+---+

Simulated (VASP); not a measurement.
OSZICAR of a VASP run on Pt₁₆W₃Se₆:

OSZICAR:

+---+

ACTION ITEM: The lines from the first of the entries through the line holding "OSZICAR of a" are to be restated word for word, and no others.

RESPONSE AREA:
Simulated (VASP); not a measurement.
OSZICAR of a VASP run on Pt₁₆W₃Se₆:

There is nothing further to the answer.